*WORK ITEM*
Copy each of the records exactly; leave nothing out.

-----

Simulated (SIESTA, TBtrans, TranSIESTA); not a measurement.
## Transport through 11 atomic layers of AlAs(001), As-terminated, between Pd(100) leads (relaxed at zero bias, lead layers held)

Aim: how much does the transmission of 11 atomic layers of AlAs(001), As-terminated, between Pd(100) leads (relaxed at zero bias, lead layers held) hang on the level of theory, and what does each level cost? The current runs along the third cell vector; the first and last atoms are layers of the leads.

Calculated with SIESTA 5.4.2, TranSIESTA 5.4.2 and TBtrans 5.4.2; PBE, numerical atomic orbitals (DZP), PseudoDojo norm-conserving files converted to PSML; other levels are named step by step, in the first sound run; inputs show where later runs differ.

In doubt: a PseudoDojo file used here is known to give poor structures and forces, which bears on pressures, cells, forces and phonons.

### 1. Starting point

-----

*TASK RESPONSE*
Simulated (SIESTA, TBtrans, TranSIESTA); not a measurement.
## Transport through 11 atomic layers of AlAs(001), As-terminated, between Pd(100) leads (relaxed at zero bias, lead layers held)

Aim: how much does the transmission of 11 atomic layers of AlAs(001), As-terminated, between Pd(100) leads (relaxed at zero bias, lead layers held) hang on the level of theory, and what does each level cost? The current runs along the third cell vector; the first and last atoms are layers of the leads.

Calculated with SIESTA 5.4.2, TranSIESTA 5.4.2 and TBtrans 5.4.2; PBE, numerical atomic orbitals (DZP), PseudoDojo norm-conserving files converted to PSML; other levels are named step by step, in the first sound run; inputs show where later runs differ.

In doubt: a PseudoDojo file used here is known to give poor structures and forces, which bears on pressures, cells, forces and phonons.

### 1. Starting point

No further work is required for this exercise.